> **BRIEF**
Return the opening lines of the material, word for word. End with the line that contains "### Question".

[LISTED RECORDS Boundary: Start]
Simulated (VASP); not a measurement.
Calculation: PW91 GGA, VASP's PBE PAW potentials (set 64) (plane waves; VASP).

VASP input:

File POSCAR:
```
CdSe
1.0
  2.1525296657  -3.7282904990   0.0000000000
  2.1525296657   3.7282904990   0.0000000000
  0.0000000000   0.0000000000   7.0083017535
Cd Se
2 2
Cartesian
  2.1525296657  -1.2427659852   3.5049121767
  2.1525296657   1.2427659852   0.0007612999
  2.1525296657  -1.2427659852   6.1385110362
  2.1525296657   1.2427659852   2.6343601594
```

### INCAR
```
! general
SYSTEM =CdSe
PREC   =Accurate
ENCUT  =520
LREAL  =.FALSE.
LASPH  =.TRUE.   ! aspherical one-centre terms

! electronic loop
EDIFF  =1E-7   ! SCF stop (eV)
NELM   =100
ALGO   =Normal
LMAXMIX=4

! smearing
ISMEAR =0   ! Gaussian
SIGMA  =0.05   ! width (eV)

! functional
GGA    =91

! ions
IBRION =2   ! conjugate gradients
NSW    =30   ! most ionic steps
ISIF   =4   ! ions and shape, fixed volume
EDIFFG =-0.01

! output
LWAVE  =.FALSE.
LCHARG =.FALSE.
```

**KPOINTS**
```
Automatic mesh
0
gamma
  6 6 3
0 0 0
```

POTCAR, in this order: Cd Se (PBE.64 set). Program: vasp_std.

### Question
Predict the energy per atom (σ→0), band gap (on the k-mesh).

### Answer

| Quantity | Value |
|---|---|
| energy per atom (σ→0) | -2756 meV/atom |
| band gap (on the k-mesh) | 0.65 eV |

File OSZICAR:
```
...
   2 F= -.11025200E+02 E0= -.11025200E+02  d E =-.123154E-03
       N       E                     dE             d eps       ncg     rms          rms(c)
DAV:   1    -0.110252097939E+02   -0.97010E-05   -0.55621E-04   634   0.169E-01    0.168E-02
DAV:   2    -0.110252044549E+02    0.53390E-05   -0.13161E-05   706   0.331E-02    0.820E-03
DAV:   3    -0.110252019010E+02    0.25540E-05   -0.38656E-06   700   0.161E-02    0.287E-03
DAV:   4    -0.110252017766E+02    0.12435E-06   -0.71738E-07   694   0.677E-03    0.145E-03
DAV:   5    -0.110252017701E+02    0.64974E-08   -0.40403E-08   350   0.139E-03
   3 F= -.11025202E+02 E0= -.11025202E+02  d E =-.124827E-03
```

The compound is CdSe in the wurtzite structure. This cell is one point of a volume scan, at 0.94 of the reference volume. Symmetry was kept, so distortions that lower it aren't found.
[LISTED RECORDS Boundary: End]

> **ANSWER SPACE**
Simulated (VASP); not a measurement.
Calculation: PW91 GGA, VASP's PBE PAW potentials (set 64) (plane waves; VASP).

VASP input:

File POSCAR:
```
CdSe
1.0
  2.1525296657  -3.7282904990   0.0000000000
  2.1525296657   3.7282904990   0.0000000000
  0.0000000000   0.0000000000   7.0083017535
Cd Se
2 2
Cartesian
  2.1525296657  -1.2427659852   3.5049121767
  2.1525296657   1.2427659852   0.0007612999
  2.1525296657  -1.2427659852   6.1385110362
  2.1525296657   1.2427659852   2.6343601594
```

### INCAR
```
! general
SYSTEM =CdSe
PREC   =Accurate
ENCUT  =520
LREAL  =.FALSE.
LASPH  =.TRUE.   ! aspherical one-centre terms

! electronic loop
EDIFF  =1E-7   ! SCF stop (eV)
NELM   =100
ALGO   =Normal
LMAXMIX=4

! smearing
ISMEAR =0   ! Gaussian
SIGMA  =0.05   ! width (eV)

! functional
GGA    =91

! ions
IBRION =2   ! conjugate gradients
NSW    =30   ! most ionic steps
ISIF   =4   ! ions and shape, fixed volume
EDIFFG =-0.01

! output
LWAVE  =.FALSE.
LCHARG =.FALSE.
```

**KPOINTS**
```
Automatic mesh
0
gamma
  6 6 3
0 0 0
```

POTCAR, in this order: Cd Se (PBE.64 set). Program: vasp_std.

### Question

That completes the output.